WORK INSTRUCTION: Retype the entries in full.

GIVEN DATA:
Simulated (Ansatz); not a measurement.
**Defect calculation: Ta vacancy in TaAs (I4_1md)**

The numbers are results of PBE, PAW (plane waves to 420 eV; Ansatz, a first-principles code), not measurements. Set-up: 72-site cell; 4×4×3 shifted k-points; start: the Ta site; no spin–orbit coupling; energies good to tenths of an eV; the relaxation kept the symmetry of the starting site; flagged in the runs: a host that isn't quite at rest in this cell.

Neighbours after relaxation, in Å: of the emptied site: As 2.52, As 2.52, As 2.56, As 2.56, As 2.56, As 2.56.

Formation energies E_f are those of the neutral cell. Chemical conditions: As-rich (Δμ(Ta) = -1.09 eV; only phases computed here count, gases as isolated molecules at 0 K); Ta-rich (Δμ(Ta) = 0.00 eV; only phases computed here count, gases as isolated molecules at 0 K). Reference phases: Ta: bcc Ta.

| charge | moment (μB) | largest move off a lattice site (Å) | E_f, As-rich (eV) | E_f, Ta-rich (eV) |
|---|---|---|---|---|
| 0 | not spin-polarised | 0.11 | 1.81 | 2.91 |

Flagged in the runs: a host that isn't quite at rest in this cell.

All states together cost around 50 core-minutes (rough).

PROBLEM SOLUTION:
Simulated (Ansatz); not a measurement.
**Defect calculation: Ta vacancy in TaAs (I4_1md)**

The numbers are results of PBE, PAW (plane waves to 420 eV; Ansatz, a first-principles code), not measurements. Set-up: 72-site cell; 4×4×3 shifted k-points; start: the Ta site; no spin–orbit coupling; energies good to tenths of an eV; the relaxation kept the symmetry of the starting site; flagged in the runs: a host that isn't quite at rest in this cell.

Neighbours after relaxation, in Å: of the emptied site: As 2.52, As 2.52, As 2.56, As 2.56, As 2.56, As 2.56.

Formation energies E_f are those of the neutral cell. Chemical conditions: As-rich (Δμ(Ta) = -1.09 eV; only phases computed here count, gases as isolated molecules at 0 K); Ta-rich (Δμ(Ta) = 0.00 eV; only phases computed here count, gases as isolated molecules at 0 K). Reference phases: Ta: bcc Ta.

| charge | moment (μB) | largest move off a lattice site (Å) | E_f, As-rich (eV) | E_f, Ta-rich (eV) |
|---|---|---|---|---|
| 0 | not spin-polarised | 0.11 | 1.81 | 2.91 |

Flagged in the runs: a host that isn't quite at rest in this cell.

All states together cost around 50 core-minutes (rough).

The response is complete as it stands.